Data listing:
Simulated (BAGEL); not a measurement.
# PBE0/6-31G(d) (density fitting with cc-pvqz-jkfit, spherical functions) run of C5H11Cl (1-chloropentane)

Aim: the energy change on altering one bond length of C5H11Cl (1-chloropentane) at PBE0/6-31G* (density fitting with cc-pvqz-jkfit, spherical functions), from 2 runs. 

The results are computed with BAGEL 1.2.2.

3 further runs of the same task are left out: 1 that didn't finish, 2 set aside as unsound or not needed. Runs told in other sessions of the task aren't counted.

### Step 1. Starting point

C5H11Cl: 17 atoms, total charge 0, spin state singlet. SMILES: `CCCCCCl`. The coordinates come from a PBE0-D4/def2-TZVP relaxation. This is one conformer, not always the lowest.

Work instruction:
From the first line of the records above down to the line containing "The results are computed with BAGEL 1.2.2.", repeat each line exactly as written. Include both of those lines and add nothing.

Task result:
Simulated (BAGEL); not a measurement.
# PBE0/6-31G(d) (density fitting with cc-pvqz-jkfit, spherical functions) run of C5H11Cl (1-chloropentane)

Aim: the energy change on altering one bond length of C5H11Cl (1-chloropentane) at PBE0/6-31G* (density fitting with cc-pvqz-jkfit, spherical functions), from 2 runs. 

The results are computed with BAGEL 1.2.2.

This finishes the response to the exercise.